#### [Work item]
Find the line with "Question: Which compound is it?" in the entries below. Repeat it, every following line, and the line with "Answer: A, TiO2, Pbca", exactly and with nothing added.

#### [Data listing]
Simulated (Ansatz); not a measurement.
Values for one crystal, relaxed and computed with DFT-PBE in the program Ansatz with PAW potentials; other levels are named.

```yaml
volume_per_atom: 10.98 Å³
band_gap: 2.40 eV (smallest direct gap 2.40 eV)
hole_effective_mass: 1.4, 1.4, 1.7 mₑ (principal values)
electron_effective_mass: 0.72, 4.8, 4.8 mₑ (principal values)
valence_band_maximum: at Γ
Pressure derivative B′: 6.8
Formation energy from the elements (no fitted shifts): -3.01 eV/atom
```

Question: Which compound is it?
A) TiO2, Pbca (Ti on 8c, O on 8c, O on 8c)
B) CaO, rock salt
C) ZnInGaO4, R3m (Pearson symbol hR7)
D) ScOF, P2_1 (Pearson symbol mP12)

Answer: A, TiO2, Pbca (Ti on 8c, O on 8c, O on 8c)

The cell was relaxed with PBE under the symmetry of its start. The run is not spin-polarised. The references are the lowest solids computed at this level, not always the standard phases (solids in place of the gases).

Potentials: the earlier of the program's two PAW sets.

#### [Your response]
Question: Which compound is it?
A) TiO2, Pbca (Ti on 8c, O on 8c, O on 8c)
B) CaO, rock salt
C) ZnInGaO4, R3m (Pearson symbol hR7)
D) ScOF, P2_1 (Pearson symbol mP12)

Answer: A, TiO2, Pbca (Ti on 8c, O on 8c, O on 8c)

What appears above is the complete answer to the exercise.